[[ EXTRACTED RECORDS, beginning ]]

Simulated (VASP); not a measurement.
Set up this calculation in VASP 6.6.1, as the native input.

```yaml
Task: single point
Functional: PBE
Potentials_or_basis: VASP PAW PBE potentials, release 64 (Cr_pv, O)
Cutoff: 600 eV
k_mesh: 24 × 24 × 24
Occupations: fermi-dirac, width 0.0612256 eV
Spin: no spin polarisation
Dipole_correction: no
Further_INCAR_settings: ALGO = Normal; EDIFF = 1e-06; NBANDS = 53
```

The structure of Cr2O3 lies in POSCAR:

[[ EXTRACTED RECORDS, end ]]

__ASSIGNED TASK__.
Write each entry out again, exactly as it reads above.

__ANSWER SECTION__.
Simulated (VASP); not a measurement.
Set up this calculation in VASP 6.6.1, as the native input.

```yaml
Task: single point
Functional: PBE
Potentials_or_basis: VASP PAW PBE potentials, release 64 (Cr_pv, O)
Cutoff: 600 eV
k_mesh: 24 × 24 × 24
Occupations: fermi-dirac, width 0.0612256 eV
Spin: no spin polarisation
Dipole_correction: no
Further_INCAR_settings: ALGO = Normal; EDIFF = 1e-06; NBANDS = 53
```

The structure of Cr2O3 lies in POSCAR:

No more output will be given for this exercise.